··· DATA PROVIDED ···
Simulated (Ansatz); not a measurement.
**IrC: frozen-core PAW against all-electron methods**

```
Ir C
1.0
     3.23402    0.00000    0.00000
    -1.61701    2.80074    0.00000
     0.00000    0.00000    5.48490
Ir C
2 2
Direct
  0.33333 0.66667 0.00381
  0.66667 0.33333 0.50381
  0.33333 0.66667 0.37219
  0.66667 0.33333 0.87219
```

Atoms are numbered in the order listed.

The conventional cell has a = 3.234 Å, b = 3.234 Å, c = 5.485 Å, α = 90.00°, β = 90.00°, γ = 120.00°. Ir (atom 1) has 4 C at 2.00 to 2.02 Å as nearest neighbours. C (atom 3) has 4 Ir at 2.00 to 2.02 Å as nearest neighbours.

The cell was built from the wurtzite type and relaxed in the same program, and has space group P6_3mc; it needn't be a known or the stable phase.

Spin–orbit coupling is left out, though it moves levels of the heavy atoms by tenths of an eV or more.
···

| TASK ITEM |
Reproduce the entries above exactly, starting at their first line and finishing with the line that contains "The cell was".

| PROBLEM SOLUTION |
Simulated (Ansatz); not a measurement.
**IrC: frozen-core PAW against all-electron methods**

```
Ir C
1.0
     3.23402    0.00000    0.00000
    -1.61701    2.80074    0.00000
     0.00000    0.00000    5.48490
Ir C
2 2
Direct
  0.33333 0.66667 0.00381
  0.66667 0.33333 0.50381
  0.33333 0.66667 0.37219
  0.66667 0.33333 0.87219
```

Atoms are numbered in the order listed.

The conventional cell has a = 3.234 Å, b = 3.234 Å, c = 5.485 Å, α = 90.00°, β = 90.00°, γ = 120.00°. Ir (atom 1) has 4 C at 2.00 to 2.02 Å as nearest neighbours. C (atom 3) has 4 Ir at 2.00 to 2.02 Å as nearest neighbours.

The cell was built from the wurtzite type and relaxed in the same program, and has space group P6_3mc; it needn't be a known or the stable phase.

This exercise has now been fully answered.